__ENTRIES PROVIDED__
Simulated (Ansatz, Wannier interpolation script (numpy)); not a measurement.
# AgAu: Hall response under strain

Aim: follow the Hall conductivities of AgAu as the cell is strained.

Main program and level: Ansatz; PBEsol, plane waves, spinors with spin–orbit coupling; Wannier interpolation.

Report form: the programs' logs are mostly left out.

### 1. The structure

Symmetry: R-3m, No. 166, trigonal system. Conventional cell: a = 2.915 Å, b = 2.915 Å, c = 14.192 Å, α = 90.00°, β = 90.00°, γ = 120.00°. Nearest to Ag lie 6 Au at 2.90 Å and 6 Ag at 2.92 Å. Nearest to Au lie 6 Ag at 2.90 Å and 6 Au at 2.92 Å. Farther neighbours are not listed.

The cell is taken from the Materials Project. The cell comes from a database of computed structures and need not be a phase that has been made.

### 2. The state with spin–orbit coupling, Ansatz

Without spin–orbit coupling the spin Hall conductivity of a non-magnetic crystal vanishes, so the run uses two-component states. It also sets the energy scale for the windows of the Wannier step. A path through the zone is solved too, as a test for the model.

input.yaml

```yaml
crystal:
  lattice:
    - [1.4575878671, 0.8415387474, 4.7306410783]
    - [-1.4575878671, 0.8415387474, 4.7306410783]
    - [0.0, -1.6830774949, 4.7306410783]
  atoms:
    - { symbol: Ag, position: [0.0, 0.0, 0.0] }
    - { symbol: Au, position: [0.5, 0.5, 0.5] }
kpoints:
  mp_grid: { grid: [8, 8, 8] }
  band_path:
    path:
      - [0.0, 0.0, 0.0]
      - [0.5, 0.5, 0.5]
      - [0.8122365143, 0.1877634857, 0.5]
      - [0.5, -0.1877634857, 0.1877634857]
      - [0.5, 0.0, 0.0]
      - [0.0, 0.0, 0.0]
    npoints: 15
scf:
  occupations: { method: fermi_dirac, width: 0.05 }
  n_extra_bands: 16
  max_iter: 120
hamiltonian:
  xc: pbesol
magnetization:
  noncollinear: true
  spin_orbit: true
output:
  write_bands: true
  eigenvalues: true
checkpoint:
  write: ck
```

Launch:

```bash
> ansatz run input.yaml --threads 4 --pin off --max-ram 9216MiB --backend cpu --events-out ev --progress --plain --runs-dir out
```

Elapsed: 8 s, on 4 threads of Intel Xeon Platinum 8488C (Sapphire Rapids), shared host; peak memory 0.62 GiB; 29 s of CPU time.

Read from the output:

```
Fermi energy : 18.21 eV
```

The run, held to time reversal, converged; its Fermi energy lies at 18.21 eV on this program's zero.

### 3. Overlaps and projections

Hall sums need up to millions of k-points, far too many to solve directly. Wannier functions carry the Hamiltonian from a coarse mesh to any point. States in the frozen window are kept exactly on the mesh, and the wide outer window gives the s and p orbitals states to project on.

__WORK INSTRUCTION__
Repeat, exactly as they stand above, the lines from the line with "The run, held" to the line with "### 3. Overlaps and projections", both lines included.

__EXPECTED ANSWER__
The run, held to time reversal, converged; its Fermi energy lies at 18.21 eV on this program's zero.

### 3. Overlaps and projections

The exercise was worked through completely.